■ WORK INSTRUCTION
Starting with the first line and ending with the one that holds "Q: Predict the gap with spin–orbit coupling.", retype the entries exactly.

■ GIVEN INFORMATION
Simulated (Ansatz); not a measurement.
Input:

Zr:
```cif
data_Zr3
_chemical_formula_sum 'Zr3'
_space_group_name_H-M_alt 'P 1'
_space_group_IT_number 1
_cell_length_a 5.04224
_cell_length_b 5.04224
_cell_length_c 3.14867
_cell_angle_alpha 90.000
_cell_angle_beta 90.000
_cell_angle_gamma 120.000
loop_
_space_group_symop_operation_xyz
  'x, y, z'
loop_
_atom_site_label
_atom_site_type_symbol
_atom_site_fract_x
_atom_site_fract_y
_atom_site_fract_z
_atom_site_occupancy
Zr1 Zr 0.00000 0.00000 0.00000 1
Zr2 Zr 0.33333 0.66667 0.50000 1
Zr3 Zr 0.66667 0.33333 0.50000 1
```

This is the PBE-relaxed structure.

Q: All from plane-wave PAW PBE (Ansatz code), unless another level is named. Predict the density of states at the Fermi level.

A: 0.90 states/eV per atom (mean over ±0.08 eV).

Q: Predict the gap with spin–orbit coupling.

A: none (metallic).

■ TASK ANSWER
Simulated (Ansatz); not a measurement.
Input:

Zr:
```cif
data_Zr3
_chemical_formula_sum 'Zr3'
_space_group_name_H-M_alt 'P 1'
_space_group_IT_number 1
_cell_length_a 5.04224
_cell_length_b 5.04224
_cell_length_c 3.14867
_cell_angle_alpha 90.000
_cell_angle_beta 90.000
_cell_angle_gamma 120.000
loop_
_space_group_symop_operation_xyz
  'x, y, z'
loop_
_atom_site_label
_atom_site_type_symbol
_atom_site_fract_x
_atom_site_fract_y
_atom_site_fract_z
_atom_site_occupancy
Zr1 Zr 0.00000 0.00000 0.00000 1
Zr2 Zr 0.33333 0.66667 0.50000 1
Zr3 Zr 0.66667 0.33333 0.50000 1
```

This is the PBE-relaxed structure.

Q: All from plane-wave PAW PBE (Ansatz code), unless another level is named. Predict the density of states at the Fermi level.

A: 0.90 states/eV per atom (mean over ±0.08 eV).

Q: Predict the gap with spin–orbit coupling.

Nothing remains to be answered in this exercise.